(Work task)
A verbatim reproduction of the lines below, from the line containing "All runs: PySCF" through the line containing "Which run belongs to which change?", both ends included, is the whole required output.

(Excerpted records)
+ + +

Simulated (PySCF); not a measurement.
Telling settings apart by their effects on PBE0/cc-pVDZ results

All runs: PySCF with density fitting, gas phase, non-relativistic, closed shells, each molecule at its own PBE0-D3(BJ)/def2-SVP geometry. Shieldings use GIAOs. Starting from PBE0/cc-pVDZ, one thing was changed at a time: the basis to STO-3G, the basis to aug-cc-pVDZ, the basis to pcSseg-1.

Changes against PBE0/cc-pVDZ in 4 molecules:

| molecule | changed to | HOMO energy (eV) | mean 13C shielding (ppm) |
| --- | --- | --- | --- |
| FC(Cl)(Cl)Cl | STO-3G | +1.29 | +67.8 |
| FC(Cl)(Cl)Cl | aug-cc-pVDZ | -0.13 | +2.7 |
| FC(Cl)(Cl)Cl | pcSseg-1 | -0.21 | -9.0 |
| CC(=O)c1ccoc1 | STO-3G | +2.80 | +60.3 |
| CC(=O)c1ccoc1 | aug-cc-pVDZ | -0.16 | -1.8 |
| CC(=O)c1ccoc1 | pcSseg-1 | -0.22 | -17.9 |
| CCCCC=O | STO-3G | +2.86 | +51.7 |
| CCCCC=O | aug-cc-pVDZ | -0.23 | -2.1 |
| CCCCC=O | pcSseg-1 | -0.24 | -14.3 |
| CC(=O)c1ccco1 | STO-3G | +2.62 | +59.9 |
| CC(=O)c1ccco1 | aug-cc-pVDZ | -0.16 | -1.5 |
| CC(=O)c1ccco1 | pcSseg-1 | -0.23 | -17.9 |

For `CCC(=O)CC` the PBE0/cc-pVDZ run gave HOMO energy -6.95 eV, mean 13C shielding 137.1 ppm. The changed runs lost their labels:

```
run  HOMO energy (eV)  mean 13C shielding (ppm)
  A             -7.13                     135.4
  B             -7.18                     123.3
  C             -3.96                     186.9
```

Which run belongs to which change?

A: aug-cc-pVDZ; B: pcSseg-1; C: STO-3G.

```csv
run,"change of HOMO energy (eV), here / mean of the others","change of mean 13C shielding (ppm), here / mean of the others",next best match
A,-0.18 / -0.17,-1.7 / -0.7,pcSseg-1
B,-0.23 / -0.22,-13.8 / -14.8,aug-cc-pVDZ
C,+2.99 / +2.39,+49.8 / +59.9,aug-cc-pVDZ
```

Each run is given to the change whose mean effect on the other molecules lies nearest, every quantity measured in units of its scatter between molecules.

+ + +

(Exercise answer)
All runs: PySCF with density fitting, gas phase, non-relativistic, closed shells, each molecule at its own PBE0-D3(BJ)/def2-SVP geometry. Shieldings use GIAOs. Starting from PBE0/cc-pVDZ, one thing was changed at a time: the basis to STO-3G, the basis to aug-cc-pVDZ, the basis to pcSseg-1.

Changes against PBE0/cc-pVDZ in 4 molecules:

| molecule | changed to | HOMO energy (eV) | mean 13C shielding (ppm) |
| --- | --- | --- | --- |
| FC(Cl)(Cl)Cl | STO-3G | +1.29 | +67.8 |
| FC(Cl)(Cl)Cl | aug-cc-pVDZ | -0.13 | +2.7 |
| FC(Cl)(Cl)Cl | pcSseg-1 | -0.21 | -9.0 |
| CC(=O)c1ccoc1 | STO-3G | +2.80 | +60.3 |
| CC(=O)c1ccoc1 | aug-cc-pVDZ | -0.16 | -1.8 |
| CC(=O)c1ccoc1 | pcSseg-1 | -0.22 | -17.9 |
| CCCCC=O | STO-3G | +2.86 | +51.7 |
| CCCCC=O | aug-cc-pVDZ | -0.23 | -2.1 |
| CCCCC=O | pcSseg-1 | -0.24 | -14.3 |
| CC(=O)c1ccco1 | STO-3G | +2.62 | +59.9 |
| CC(=O)c1ccco1 | aug-cc-pVDZ | -0.16 | -1.5 |
| CC(=O)c1ccco1 | pcSseg-1 | -0.23 | -17.9 |

For `CCC(=O)CC` the PBE0/cc-pVDZ run gave HOMO energy -6.95 eV, mean 13C shielding 137.1 ppm. The changed runs lost their labels:

```
run  HOMO energy (eV)  mean 13C shielding (ppm)
  A             -7.13                     135.4
  B             -7.18                     123.3
  C             -3.96                     186.9
```

Which run belongs to which change?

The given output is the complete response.